* [RECORD EXTRACTS]
------------------------------

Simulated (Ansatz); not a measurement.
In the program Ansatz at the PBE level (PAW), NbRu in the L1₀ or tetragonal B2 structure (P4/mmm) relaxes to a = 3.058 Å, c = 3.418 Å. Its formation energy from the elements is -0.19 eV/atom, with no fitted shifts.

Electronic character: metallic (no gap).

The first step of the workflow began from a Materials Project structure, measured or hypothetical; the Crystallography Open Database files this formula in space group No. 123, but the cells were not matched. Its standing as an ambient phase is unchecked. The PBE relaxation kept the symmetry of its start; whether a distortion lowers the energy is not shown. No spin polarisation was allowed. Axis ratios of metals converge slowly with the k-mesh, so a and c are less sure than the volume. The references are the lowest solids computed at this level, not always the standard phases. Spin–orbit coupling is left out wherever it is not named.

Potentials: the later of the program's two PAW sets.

------------------------------

* [ASSIGNMENT] Could you transcribe the entries above word for word, from the line with "Electronic character: metallic (no gap)." down to the line with "The first step", keeping both?

* [WORKED SOLUTION]
Electronic character: metallic (no gap).

The first step of the workflow began from a Materials Project structure, measured or hypothetical; the Crystallography Open Database files this formula in space group No. 123, but the cells were not matched. Its standing as an ambient phase is unchecked. The PBE relaxation kept the symmetry of its start; whether a distortion lowers the energy is not shown. No spin polarisation was allowed. Axis ratios of metals converge slowly with the k-mesh, so a and c are less sure than the volume. The references are the lowest solids computed at this level, not always the standard phases. Spin–orbit coupling is left out wherever it is not named.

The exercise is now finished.